→ DATASET
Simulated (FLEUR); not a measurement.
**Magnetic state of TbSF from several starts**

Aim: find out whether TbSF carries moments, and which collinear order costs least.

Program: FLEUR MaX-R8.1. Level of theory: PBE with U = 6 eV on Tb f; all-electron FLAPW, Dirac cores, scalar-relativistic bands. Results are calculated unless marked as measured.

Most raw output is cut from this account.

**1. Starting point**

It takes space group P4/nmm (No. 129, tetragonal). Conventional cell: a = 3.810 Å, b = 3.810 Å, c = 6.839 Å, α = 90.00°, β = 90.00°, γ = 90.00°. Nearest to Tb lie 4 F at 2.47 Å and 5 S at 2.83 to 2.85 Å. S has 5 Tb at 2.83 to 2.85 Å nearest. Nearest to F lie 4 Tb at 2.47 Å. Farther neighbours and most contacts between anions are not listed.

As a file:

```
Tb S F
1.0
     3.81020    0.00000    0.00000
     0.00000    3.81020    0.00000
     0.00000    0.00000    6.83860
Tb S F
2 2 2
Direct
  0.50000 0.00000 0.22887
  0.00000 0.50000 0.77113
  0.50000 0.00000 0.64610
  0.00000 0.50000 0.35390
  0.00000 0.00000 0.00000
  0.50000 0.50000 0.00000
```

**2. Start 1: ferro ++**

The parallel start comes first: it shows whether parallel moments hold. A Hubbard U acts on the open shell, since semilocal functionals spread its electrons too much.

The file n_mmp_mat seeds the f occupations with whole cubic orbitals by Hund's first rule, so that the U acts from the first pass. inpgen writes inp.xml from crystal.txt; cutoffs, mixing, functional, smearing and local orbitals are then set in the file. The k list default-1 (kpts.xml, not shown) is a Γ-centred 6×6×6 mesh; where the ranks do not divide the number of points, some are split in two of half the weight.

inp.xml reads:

→ BRIEF
Take the listing above from its first line through the line containing "Program: FLEUR MaX-R8.1.", and transcribe that stretch exactly, with no other lines.

→ YOUR RESPONSE
Simulated (FLEUR); not a measurement.
**Magnetic state of TbSF from several starts**

Aim: find out whether TbSF carries moments, and which collinear order costs least.

Program: FLEUR MaX-R8.1. Level of theory: PBE with U = 6 eV on Tb f; all-electron FLAPW, Dirac cores, scalar-relativistic bands. Results are calculated unless marked as measured.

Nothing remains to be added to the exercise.